**Work request:**
Output the full listing word for word.

━━━

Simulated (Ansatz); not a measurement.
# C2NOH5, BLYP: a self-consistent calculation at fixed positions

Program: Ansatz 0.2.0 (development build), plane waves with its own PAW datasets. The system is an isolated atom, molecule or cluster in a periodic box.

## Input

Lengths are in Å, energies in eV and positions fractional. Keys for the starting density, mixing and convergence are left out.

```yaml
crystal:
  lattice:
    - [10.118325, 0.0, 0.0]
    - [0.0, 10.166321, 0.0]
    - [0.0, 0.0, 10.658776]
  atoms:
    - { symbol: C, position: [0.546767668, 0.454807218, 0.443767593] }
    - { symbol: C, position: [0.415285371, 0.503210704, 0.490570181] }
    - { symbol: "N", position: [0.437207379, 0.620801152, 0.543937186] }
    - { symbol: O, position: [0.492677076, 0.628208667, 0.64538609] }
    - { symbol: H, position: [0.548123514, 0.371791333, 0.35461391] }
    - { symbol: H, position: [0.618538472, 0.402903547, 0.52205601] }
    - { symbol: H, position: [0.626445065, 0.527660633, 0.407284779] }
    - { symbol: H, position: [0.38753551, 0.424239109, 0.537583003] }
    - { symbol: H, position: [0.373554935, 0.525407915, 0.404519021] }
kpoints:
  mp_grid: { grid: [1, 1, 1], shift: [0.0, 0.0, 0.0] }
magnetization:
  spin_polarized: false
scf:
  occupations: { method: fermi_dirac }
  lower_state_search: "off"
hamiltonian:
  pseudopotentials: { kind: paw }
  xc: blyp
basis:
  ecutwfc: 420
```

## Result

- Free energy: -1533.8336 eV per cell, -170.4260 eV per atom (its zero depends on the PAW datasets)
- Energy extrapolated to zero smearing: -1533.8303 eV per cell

━━━

**Task output:**
Simulated (Ansatz); not a measurement.
# C2NOH5, BLYP: a self-consistent calculation at fixed positions

Program: Ansatz 0.2.0 (development build), plane waves with its own PAW datasets. The system is an isolated atom, molecule or cluster in a periodic box.

## Input

Lengths are in Å, energies in eV and positions fractional. Keys for the starting density, mixing and convergence are left out.

```yaml
crystal:
  lattice:
    - [10.118325, 0.0, 0.0]
    - [0.0, 10.166321, 0.0]
    - [0.0, 0.0, 10.658776]
  atoms:
    - { symbol: C, position: [0.546767668, 0.454807218, 0.443767593] }
    - { symbol: C, position: [0.415285371, 0.503210704, 0.490570181] }
    - { symbol: "N", position: [0.437207379, 0.620801152, 0.543937186] }
    - { symbol: O, position: [0.492677076, 0.628208667, 0.64538609] }
    - { symbol: H, position: [0.548123514, 0.371791333, 0.35461391] }
    - { symbol: H, position: [0.618538472, 0.402903547, 0.52205601] }
    - { symbol: H, position: [0.626445065, 0.527660633, 0.407284779] }
    - { symbol: H, position: [0.38753551, 0.424239109, 0.537583003] }
    - { symbol: H, position: [0.373554935, 0.525407915, 0.404519021] }
kpoints:
  mp_grid: { grid: [1, 1, 1], shift: [0.0, 0.0, 0.0] }
magnetization:
  spin_polarized: false
scf:
  occupations: { method: fermi_dirac }
  lower_state_search: "off"
hamiltonian:
  pseudopotentials: { kind: paw }
  xc: blyp
basis:
  ecutwfc: 420
```

## Result

- Free energy: -1533.8336 eV per cell, -170.4260 eV per atom (its zero depends on the PAW datasets)
- Energy extrapolated to zero smearing: -1533.8303 eV per cell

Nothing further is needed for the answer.